::::

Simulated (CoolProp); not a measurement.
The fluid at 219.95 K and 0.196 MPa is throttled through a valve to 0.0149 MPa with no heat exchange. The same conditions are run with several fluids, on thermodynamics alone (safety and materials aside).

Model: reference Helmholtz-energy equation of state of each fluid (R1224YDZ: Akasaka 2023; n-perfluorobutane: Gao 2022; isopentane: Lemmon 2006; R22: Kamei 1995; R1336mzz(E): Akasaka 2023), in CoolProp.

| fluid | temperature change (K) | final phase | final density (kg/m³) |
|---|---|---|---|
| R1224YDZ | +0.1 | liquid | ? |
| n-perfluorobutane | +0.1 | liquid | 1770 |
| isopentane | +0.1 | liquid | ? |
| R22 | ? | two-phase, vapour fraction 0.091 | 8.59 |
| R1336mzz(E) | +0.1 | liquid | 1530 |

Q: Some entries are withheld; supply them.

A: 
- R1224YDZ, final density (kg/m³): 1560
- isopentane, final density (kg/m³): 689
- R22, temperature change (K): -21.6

::::

▶ **Work order**
Above are the records; from them, give again exactly the lines from the one containing "R1224YDZ | +0.1 | liquid | ? |" to the one containing "- isopentane, final density (kg/m³): 689", both lines included, and nothing more.

▶ **Task output**
| R1224YDZ | +0.1 | liquid | ? |
| n-perfluorobutane | +0.1 | liquid | 1770 |
| isopentane | +0.1 | liquid | ? |
| R22 | ? | two-phase, vapour fraction 0.091 | 8.59 |
| R1336mzz(E) | +0.1 | liquid | 1530 |

Q: Some entries are withheld; supply them.

A: 
- R1224YDZ, final density (kg/m³): 1560
- isopentane, final density (kg/m³): 689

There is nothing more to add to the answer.